━━━ Recorded data ━━━

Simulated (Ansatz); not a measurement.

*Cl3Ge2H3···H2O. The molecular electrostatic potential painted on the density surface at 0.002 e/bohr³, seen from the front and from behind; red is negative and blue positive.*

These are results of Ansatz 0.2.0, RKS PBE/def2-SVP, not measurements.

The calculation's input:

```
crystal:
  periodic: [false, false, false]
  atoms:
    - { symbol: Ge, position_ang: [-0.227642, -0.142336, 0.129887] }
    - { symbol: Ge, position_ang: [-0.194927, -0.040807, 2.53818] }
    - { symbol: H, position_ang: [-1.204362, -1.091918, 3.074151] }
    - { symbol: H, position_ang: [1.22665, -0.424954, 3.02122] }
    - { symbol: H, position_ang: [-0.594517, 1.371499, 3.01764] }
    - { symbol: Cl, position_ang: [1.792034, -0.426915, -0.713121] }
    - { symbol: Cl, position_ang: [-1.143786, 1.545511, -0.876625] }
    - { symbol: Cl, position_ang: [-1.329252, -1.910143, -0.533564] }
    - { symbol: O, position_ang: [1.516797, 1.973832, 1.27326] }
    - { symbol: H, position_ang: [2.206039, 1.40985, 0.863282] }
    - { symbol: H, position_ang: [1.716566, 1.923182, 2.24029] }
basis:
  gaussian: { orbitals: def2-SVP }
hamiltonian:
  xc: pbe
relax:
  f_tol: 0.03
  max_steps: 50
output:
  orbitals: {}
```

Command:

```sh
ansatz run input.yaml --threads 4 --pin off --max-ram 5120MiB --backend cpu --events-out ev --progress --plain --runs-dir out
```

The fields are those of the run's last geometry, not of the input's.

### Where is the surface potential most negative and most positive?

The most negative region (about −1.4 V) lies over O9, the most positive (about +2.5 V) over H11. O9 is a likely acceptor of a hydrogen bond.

━━━

> [Work instruction]:
Only the lines from the top of the data through the line that contains "### Where is" should be quoted, exactly as they stand.

> [Task solution]:
Simulated (Ansatz); not a measurement.

*Cl3Ge2H3···H2O. The molecular electrostatic potential painted on the density surface at 0.002 e/bohr³, seen from the front and from behind; red is negative and blue positive.*

These are results of Ansatz 0.2.0, RKS PBE/def2-SVP, not measurements.

The calculation's input:

```
crystal:
  periodic: [false, false, false]
  atoms:
    - { symbol: Ge, position_ang: [-0.227642, -0.142336, 0.129887] }
    - { symbol: Ge, position_ang: [-0.194927, -0.040807, 2.53818] }
    - { symbol: H, position_ang: [-1.204362, -1.091918, 3.074151] }
    - { symbol: H, position_ang: [1.22665, -0.424954, 3.02122] }
    - { symbol: H, position_ang: [-0.594517, 1.371499, 3.01764] }
    - { symbol: Cl, position_ang: [1.792034, -0.426915, -0.713121] }
    - { symbol: Cl, position_ang: [-1.143786, 1.545511, -0.876625] }
    - { symbol: Cl, position_ang: [-1.329252, -1.910143, -0.533564] }
    - { symbol: O, position_ang: [1.516797, 1.973832, 1.27326] }
    - { symbol: H, position_ang: [2.206039, 1.40985, 0.863282] }
    - { symbol: H, position_ang: [1.716566, 1.923182, 2.24029] }
basis:
  gaussian: { orbitals: def2-SVP }
hamiltonian:
  xc: pbe
relax:
  f_tol: 0.03
  max_steps: 50
output:
  orbitals: {}
```

Command:

```sh
ansatz run input.yaml --threads 4 --pin off --max-ram 5120MiB --backend cpu --events-out ev --progress --plain --runs-dir out
```

The fields are those of the run's last geometry, not of the input's.

### Where is the surface potential most negative and most positive?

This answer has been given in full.